## [Task item]
From the top of the records below, return each line exactly, ending with the line that contains "## Step 1: The structure".

○ ○ ○ ○ ○

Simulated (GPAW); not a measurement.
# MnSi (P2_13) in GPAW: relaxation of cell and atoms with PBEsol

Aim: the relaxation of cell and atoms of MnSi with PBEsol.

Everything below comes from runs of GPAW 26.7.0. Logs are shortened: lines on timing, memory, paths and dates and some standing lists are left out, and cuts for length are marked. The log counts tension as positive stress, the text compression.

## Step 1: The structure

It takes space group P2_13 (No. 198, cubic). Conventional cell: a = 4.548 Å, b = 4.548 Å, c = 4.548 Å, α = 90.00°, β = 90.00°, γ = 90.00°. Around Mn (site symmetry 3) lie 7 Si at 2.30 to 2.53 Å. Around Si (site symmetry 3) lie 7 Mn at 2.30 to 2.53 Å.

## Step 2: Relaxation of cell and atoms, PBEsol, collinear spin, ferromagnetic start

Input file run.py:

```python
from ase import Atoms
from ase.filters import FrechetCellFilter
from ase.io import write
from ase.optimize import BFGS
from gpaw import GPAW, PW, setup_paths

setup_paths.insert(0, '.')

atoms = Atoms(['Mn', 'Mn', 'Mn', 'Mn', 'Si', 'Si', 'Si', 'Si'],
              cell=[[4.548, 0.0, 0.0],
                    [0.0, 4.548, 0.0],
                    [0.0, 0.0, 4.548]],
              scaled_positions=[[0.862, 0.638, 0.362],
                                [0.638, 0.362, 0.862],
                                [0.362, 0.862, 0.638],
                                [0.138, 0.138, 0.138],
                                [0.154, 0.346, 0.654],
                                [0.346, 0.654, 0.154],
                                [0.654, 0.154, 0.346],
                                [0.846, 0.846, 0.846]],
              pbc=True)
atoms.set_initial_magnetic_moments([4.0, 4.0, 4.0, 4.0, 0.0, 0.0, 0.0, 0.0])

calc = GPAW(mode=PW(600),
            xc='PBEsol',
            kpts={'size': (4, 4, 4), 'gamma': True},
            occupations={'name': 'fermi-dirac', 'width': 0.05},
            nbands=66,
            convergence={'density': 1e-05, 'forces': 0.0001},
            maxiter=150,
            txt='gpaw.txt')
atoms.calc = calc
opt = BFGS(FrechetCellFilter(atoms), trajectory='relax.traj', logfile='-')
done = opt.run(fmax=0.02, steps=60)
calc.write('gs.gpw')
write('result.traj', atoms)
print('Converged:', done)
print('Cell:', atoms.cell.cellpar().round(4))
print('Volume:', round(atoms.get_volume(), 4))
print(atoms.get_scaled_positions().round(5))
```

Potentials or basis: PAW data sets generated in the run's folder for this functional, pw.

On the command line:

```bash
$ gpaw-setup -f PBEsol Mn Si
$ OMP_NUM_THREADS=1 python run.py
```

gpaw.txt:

○ ○ ○ ○ ○

## [Task output]
Simulated (GPAW); not a measurement.
# MnSi (P2_13) in GPAW: relaxation of cell and atoms with PBEsol

Aim: the relaxation of cell and atoms of MnSi with PBEsol.

Everything below comes from runs of GPAW 26.7.0. Logs are shortened: lines on timing, memory, paths and dates and some standing lists are left out, and cuts for length are marked. The log counts tension as positive stress, the text compression.

## Step 1: The structure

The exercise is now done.